▸ **Exercise data**
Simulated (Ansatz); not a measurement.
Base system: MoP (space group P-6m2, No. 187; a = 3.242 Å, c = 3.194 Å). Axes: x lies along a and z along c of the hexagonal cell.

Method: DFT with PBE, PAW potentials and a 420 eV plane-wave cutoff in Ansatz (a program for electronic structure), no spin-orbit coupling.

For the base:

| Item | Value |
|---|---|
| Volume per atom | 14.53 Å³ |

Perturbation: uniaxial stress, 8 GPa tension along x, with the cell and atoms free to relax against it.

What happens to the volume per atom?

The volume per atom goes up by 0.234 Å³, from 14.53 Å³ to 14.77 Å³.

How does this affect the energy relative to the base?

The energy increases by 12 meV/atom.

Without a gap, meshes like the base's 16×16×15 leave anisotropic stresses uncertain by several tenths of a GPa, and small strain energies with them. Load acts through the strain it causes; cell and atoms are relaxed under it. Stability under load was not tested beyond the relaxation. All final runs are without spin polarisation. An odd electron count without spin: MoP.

▸ **Work instruction**
Reproduce the whole listing without changing anything.

▸ **Answer area**
Simulated (Ansatz); not a measurement.
Base system: MoP (space group P-6m2, No. 187; a = 3.242 Å, c = 3.194 Å). Axes: x lies along a and z along c of the hexagonal cell.

Method: DFT with PBE, PAW potentials and a 420 eV plane-wave cutoff in Ansatz (a program for electronic structure), no spin-orbit coupling.

For the base:

| Item | Value |
|---|---|
| Volume per atom | 14.53 Å³ |

Perturbation: uniaxial stress, 8 GPa tension along x, with the cell and atoms free to relax against it.

What happens to the volume per atom?

The volume per atom goes up by 0.234 Å³, from 14.53 Å³ to 14.77 Å³.

How does this affect the energy relative to the base?

The energy increases by 12 meV/atom.

Without a gap, meshes like the base's 16×16×15 leave anisotropic stresses uncertain by several tenths of a GPa, and small strain energies with them. Load acts through the strain it causes; cell and atoms are relaxed under it. Stability under load was not tested beyond the relaxation. All final runs are without spin polarisation. An odd electron count without spin: MoP.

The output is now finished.